╭──

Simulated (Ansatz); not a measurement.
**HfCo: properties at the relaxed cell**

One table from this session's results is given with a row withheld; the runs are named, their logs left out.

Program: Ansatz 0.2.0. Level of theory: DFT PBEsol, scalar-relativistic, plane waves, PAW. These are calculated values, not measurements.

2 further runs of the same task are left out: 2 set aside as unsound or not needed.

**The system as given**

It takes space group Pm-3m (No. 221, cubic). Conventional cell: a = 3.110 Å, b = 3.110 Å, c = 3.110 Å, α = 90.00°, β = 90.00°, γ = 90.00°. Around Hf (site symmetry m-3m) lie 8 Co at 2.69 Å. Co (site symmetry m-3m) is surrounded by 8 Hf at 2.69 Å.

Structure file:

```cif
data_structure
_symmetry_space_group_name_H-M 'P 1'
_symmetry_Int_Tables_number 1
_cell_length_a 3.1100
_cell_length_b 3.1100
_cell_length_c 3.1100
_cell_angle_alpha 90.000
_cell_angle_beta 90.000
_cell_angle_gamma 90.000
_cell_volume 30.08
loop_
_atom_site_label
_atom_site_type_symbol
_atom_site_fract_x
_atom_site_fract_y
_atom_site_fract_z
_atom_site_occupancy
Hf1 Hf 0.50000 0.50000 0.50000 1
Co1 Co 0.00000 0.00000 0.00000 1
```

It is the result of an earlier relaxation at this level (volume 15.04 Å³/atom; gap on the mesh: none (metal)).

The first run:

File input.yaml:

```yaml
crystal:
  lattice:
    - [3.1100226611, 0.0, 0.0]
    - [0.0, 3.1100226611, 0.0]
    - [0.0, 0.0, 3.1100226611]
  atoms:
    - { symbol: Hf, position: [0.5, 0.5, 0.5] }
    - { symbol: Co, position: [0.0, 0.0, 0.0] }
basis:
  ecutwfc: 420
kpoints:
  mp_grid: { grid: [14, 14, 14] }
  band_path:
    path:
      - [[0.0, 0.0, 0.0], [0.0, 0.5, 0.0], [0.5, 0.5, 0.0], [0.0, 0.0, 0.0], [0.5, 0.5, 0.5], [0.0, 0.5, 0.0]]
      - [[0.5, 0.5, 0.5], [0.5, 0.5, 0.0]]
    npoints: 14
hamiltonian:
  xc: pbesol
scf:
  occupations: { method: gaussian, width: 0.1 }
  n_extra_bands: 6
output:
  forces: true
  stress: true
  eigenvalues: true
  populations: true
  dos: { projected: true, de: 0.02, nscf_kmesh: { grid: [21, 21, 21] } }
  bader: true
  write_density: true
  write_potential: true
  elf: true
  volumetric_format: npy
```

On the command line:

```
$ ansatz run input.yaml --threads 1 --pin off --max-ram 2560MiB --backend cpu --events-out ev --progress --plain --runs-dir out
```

╰──

## WORK TASK
Look above for the line holding "One table from". Print it and every line after it, exactly, through the line holding "system as given**".

## TASK RESPONSE
One table from this session's results is given with a row withheld; the runs are named, their logs left out.

Program: Ansatz 0.2.0. Level of theory: DFT PBEsol, scalar-relativistic, plane waves, PAW. These are calculated values, not measurements.

2 further runs of the same task are left out: 2 set aside as unsound or not needed.

**The system as given**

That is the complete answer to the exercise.